- _Task item_: Below are records; output all of them exactly.

- _Data_:
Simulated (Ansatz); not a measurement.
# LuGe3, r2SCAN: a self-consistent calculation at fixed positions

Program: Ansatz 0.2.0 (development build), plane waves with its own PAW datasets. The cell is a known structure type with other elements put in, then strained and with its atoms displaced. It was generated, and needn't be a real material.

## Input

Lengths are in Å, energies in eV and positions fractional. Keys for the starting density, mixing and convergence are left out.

- _Exercise output_:
Simulated (Ansatz); not a measurement.
# LuGe3, r2SCAN: a self-consistent calculation at fixed positions

Program: Ansatz 0.2.0 (development build), plane waves with its own PAW datasets. The cell is a known structure type with other elements put in, then strained and with its atoms displaced. It was generated, and needn't be a real material.

## Input

Lengths are in Å, energies in eV and positions fractional. Keys for the starting density, mixing and convergence are left out.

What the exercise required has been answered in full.